━━━━━━━━━━━━━━━━━━━━━━━━━━━━━━
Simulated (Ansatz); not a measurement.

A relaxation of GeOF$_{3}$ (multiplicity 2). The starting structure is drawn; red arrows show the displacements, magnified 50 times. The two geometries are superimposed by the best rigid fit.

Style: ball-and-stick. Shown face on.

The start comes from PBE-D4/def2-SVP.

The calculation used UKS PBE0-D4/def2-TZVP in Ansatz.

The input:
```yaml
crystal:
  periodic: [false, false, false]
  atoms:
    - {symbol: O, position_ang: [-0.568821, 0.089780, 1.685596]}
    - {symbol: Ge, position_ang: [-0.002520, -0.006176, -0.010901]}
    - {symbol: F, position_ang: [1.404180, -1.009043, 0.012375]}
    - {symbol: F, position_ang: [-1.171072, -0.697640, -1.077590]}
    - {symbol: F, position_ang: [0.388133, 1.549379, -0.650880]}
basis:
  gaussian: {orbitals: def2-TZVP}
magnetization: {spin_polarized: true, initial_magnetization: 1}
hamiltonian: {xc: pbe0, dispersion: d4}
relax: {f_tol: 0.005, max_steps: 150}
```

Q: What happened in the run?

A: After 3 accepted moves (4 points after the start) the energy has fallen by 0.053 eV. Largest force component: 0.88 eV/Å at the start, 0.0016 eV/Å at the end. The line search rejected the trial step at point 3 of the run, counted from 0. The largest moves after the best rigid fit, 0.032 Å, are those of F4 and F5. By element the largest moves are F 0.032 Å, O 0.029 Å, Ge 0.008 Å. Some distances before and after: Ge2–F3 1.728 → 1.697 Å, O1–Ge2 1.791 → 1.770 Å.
━━━━━━━━━━━━━━━━━━━━━━━━━━━━━━

REQUIREMENT
Reproduce word for word only the first line of the listing above and each line after it through the line with "Q: What happened in the run?".

REPLY
Simulated (Ansatz); not a measurement.

A relaxation of GeOF$_{3}$ (multiplicity 2). The starting structure is drawn; red arrows show the displacements, magnified 50 times. The two geometries are superimposed by the best rigid fit.

Style: ball-and-stick. Shown face on.

The start comes from PBE-D4/def2-SVP.

The calculation used UKS PBE0-D4/def2-TZVP in Ansatz.

The input:
```yaml
crystal:
  periodic: [false, false, false]
  atoms:
    - {symbol: O, position_ang: [-0.568821, 0.089780, 1.685596]}
    - {symbol: Ge, position_ang: [-0.002520, -0.006176, -0.010901]}
    - {symbol: F, position_ang: [1.404180, -1.009043, 0.012375]}
    - {symbol: F, position_ang: [-1.171072, -0.697640, -1.077590]}
    - {symbol: F, position_ang: [0.388133, 1.549379, -0.650880]}
basis:
  gaussian: {orbitals: def2-TZVP}
magnetization: {spin_polarized: true, initial_magnetization: 1}
hamiltonian: {xc: pbe0, dispersion: d4}
relax: {f_tol: 0.005, max_steps: 150}
```

Q: What happened in the run?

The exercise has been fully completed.